BRIEF >>
Exact reproduction required: the lines below from the line with "Task: Which relaxed" to the line with "D. InSe, R3m (160)", both ends included, and no others.

DATA LISTING >>
══════

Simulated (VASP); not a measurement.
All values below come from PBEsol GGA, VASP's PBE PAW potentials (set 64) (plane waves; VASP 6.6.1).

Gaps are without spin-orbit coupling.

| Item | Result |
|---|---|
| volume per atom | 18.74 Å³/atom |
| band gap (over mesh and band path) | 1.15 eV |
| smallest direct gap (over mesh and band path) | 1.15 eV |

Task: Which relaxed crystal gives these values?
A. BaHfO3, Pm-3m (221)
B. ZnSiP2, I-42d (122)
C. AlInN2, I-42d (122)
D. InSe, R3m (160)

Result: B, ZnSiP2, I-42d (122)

══════

EXERCISE SOLUTION >>
Task: Which relaxed crystal gives these values?
A. BaHfO3, Pm-3m (221)
B. ZnSiP2, I-42d (122)
C. AlInN2, I-42d (122)
D. InSe, R3m (160)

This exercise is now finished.